DATA UNDER STUDY:
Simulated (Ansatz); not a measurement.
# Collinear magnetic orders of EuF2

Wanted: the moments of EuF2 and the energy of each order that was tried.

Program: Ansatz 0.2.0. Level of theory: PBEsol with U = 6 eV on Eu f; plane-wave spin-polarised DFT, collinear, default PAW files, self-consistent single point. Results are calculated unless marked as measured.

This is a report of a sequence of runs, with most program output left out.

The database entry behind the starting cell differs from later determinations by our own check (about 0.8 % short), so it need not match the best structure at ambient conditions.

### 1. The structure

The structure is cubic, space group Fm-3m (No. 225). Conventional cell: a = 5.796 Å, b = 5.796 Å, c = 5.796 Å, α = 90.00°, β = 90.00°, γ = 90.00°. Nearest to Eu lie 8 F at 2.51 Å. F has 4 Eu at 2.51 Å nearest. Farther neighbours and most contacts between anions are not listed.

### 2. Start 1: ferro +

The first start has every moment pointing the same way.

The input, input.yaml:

BRIEF: Your answer must be every record above, retyped exactly.

EXERCISE RESULT:
Simulated (Ansatz); not a measurement.
# Collinear magnetic orders of EuF2

Wanted: the moments of EuF2 and the energy of each order that was tried.

Program: Ansatz 0.2.0. Level of theory: PBEsol with U = 6 eV on Eu f; plane-wave spin-polarised DFT, collinear, default PAW files, self-consistent single point. Results are calculated unless marked as measured.

This is a report of a sequence of runs, with most program output left out.

The database entry behind the starting cell differs from later determinations by our own check (about 0.8 % short), so it need not match the best structure at ambient conditions.

### 1. The structure

The structure is cubic, space group Fm-3m (No. 225). Conventional cell: a = 5.796 Å, b = 5.796 Å, c = 5.796 Å, α = 90.00°, β = 90.00°, γ = 90.00°. Nearest to Eu lie 8 F at 2.51 Å. F has 4 Eu at 2.51 Å nearest. Farther neighbours and most contacts between anions are not listed.

### 2. Start 1: ferro +

The first start has every moment pointing the same way.

The input, input.yaml:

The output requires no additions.